* _Work item_:
Please give an exact transcription of the records shown below.

* _Recorded information_:
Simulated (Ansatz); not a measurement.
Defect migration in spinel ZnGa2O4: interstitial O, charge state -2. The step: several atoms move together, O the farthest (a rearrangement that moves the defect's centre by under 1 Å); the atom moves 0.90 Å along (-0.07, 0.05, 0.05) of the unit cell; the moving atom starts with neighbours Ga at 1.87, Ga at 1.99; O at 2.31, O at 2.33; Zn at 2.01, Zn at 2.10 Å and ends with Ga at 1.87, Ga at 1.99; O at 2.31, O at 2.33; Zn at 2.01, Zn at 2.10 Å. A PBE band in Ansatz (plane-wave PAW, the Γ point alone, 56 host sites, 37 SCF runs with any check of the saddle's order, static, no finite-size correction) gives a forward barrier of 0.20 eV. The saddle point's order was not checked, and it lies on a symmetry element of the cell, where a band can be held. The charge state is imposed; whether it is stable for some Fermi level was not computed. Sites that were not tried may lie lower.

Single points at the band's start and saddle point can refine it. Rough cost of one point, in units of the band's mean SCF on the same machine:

* _Exercise output_:
Simulated (Ansatz); not a measurement.
Defect migration in spinel ZnGa2O4: interstitial O, charge state -2. The step: several atoms move together, O the farthest (a rearrangement that moves the defect's centre by under 1 Å); the atom moves 0.90 Å along (-0.07, 0.05, 0.05) of the unit cell; the moving atom starts with neighbours Ga at 1.87, Ga at 1.99; O at 2.31, O at 2.33; Zn at 2.01, Zn at 2.10 Å and ends with Ga at 1.87, Ga at 1.99; O at 2.31, O at 2.33; Zn at 2.01, Zn at 2.10 Å. A PBE band in Ansatz (plane-wave PAW, the Γ point alone, 56 host sites, 37 SCF runs with any check of the saddle's order, static, no finite-size correction) gives a forward barrier of 0.20 eV. The saddle point's order was not checked, and it lies on a symmetry element of the cell, where a band can be held. The charge state is imposed; whether it is stable for some Fermi level was not computed. Sites that were not tried may lie lower.

Single points at the band's start and saddle point can refine it. Rough cost of one point, in units of the band's mean SCF on the same machine:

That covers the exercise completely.